→ **Dataset extract**:
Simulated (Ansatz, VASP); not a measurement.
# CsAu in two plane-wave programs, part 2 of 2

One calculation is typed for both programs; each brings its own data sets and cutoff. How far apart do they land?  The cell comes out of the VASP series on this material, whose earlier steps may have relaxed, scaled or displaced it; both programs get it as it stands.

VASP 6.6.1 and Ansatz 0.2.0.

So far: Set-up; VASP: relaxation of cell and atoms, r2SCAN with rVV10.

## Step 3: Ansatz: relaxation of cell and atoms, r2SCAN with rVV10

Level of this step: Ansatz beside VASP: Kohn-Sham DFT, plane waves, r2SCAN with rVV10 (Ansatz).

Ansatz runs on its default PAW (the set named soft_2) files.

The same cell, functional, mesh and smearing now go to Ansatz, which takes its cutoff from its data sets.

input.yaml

→ **Task item**: Reply by returning the full set of records above exactly.

→ **Answer area**:
Simulated (Ansatz, VASP); not a measurement.
# CsAu in two plane-wave programs, part 2 of 2

One calculation is typed for both programs; each brings its own data sets and cutoff. How far apart do they land?  The cell comes out of the VASP series on this material, whose earlier steps may have relaxed, scaled or displaced it; both programs get it as it stands.

VASP 6.6.1 and Ansatz 0.2.0.

So far: Set-up; VASP: relaxation of cell and atoms, r2SCAN with rVV10.

## Step 3: Ansatz: relaxation of cell and atoms, r2SCAN with rVV10

Level of this step: Ansatz beside VASP: Kohn-Sham DFT, plane waves, r2SCAN with rVV10 (Ansatz).

Ansatz runs on its default PAW (the set named soft_2) files.

The same cell, functional, mesh and smearing now go to Ansatz, which takes its cutoff from its data sets.

input.yaml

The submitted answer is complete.